╭─ ENTRIES SHOWN
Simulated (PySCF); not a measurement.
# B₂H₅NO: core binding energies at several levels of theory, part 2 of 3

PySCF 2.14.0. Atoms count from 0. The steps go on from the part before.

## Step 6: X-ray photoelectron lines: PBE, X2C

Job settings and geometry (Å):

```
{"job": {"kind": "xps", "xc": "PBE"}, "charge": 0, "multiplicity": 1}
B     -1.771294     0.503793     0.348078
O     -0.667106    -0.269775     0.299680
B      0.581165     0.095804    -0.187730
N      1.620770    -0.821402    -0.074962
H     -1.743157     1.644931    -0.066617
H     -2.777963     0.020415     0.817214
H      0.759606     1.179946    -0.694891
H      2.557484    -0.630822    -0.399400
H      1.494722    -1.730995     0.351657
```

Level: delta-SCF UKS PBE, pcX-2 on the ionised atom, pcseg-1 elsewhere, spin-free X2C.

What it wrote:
╰─

What is needed is an exact repetition of the lines from the first line of the records through the line containing "Level: delta-SCF UKS", both ends included, and nothing more.

ANSWER AREA:
Simulated (PySCF); not a measurement.
# B₂H₅NO: core binding energies at several levels of theory, part 2 of 3

PySCF 2.14.0. Atoms count from 0. The steps go on from the part before.

## Step 6: X-ray photoelectron lines: PBE, X2C

Job settings and geometry (Å):

```
{"job": {"kind": "xps", "xc": "PBE"}, "charge": 0, "multiplicity": 1}
B     -1.771294     0.503793     0.348078
O     -0.667106    -0.269775     0.299680
B      0.581165     0.095804    -0.187730
N      1.620770    -0.821402    -0.074962
H     -1.743157     1.644931    -0.066617
H     -2.777963     0.020415     0.817214
H      0.759606     1.179946    -0.694891
H      2.557484    -0.630822    -0.399400
H      1.494722    -1.730995     0.351657
```

Level: delta-SCF UKS PBE, pcX-2 on the ionised atom, pcseg-1 elsewhere, spin-free X2C.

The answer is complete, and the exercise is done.